• Information:
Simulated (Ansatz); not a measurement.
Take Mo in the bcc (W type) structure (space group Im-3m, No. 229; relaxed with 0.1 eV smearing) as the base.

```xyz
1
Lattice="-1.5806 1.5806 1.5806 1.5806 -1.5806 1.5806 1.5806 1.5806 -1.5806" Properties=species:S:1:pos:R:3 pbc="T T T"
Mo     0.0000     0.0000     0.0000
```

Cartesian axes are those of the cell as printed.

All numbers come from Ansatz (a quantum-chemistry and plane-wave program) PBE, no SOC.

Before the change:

• Work request:
Every entry needs to be retyped exactly.

• Your solution:
Simulated (Ansatz); not a measurement.
Take Mo in the bcc (W type) structure (space group Im-3m, No. 229; relaxed with 0.1 eV smearing) as the base.

```xyz
1
Lattice="-1.5806 1.5806 1.5806 1.5806 -1.5806 1.5806 1.5806 1.5806 -1.5806" Properties=species:S:1:pos:R:3 pbc="T T T"
Mo     0.0000     0.0000     0.0000
```

Cartesian axes are those of the cell as printed.

All numbers come from Ansatz (a quantum-chemistry and plane-wave program) PBE, no SOC.

Before the change:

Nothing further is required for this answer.